◆ DATA SUPPLIED:
Segment Open

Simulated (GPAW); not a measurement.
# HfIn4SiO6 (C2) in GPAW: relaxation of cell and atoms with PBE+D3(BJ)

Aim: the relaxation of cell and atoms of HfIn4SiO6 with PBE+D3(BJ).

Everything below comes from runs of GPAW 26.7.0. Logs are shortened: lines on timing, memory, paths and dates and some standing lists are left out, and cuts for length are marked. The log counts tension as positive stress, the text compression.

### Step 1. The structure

Segment Closed

◆ WORK ORDER: For every entry above, give it back exactly as written.

◆ TASK RESULT:
Simulated (GPAW); not a measurement.
# HfIn4SiO6 (C2) in GPAW: relaxation of cell and atoms with PBE+D3(BJ)

Aim: the relaxation of cell and atoms of HfIn4SiO6 with PBE+D3(BJ).

Everything below comes from runs of GPAW 26.7.0. Logs are shortened: lines on timing, memory, paths and dates and some standing lists are left out, and cuts for length are marked. The log counts tension as positive stress, the text compression.

### Step 1. The structure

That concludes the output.